━━━━━━━━━━

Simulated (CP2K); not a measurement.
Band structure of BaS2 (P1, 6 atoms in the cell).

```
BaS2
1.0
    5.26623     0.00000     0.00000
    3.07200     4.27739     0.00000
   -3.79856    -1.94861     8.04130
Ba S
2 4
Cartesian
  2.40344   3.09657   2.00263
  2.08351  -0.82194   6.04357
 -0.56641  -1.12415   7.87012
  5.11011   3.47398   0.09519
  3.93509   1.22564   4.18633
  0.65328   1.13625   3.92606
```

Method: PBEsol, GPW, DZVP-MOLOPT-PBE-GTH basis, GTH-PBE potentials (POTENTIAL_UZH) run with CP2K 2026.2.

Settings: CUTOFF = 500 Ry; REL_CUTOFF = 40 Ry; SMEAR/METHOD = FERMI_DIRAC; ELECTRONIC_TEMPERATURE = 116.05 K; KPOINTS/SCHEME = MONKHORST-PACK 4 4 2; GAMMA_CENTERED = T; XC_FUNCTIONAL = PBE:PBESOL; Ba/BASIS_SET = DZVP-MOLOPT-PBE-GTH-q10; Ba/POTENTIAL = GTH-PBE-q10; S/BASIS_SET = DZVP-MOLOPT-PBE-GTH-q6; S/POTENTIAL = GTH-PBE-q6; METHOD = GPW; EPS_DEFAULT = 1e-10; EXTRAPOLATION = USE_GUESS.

━━━━━━━━━━

▶ **Requirement**
Keep to the lines above, from the first one through the line where "Method: PBEsol, GPW, DZVP-MOLOPT-PBE-GTH" appears, and copy them exactly.

▶ **Task response**
Simulated (CP2K); not a measurement.
Band structure of BaS2 (P1, 6 atoms in the cell).

```
BaS2
1.0
    5.26623     0.00000     0.00000
    3.07200     4.27739     0.00000
   -3.79856    -1.94861     8.04130
Ba S
2 4
Cartesian
  2.40344   3.09657   2.00263
  2.08351  -0.82194   6.04357
 -0.56641  -1.12415   7.87012
  5.11011   3.47398   0.09519
  3.93509   1.22564   4.18633
  0.65328   1.13625   3.92606
```

Method: PBEsol, GPW, DZVP-MOLOPT-PBE-GTH basis, GTH-PBE potentials (POTENTIAL_UZH) run with CP2K 2026.2.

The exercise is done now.